Required action:
Each line from the start of the listing below through the line containing "A pressure series" should be reproduced exactly, with no others.

Information provided:
<<<<
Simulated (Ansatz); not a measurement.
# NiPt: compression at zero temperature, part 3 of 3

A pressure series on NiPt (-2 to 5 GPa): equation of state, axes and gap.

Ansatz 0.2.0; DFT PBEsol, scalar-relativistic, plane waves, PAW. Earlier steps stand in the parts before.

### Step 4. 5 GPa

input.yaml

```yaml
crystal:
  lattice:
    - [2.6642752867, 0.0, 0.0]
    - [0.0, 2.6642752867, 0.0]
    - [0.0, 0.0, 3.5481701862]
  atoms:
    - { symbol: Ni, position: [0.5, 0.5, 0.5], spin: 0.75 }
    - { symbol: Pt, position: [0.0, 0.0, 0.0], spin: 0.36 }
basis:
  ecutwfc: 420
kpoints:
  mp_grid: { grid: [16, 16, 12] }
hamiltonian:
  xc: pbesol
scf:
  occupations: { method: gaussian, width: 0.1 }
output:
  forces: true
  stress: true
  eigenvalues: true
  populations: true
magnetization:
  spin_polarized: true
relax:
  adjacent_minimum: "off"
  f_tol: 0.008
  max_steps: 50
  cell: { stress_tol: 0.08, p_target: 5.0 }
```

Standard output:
>>>>

Reply:
Simulated (Ansatz); not a measurement.
# NiPt: compression at zero temperature, part 3 of 3

A pressure series on NiPt (-2 to 5 GPa): equation of state, axes and gap.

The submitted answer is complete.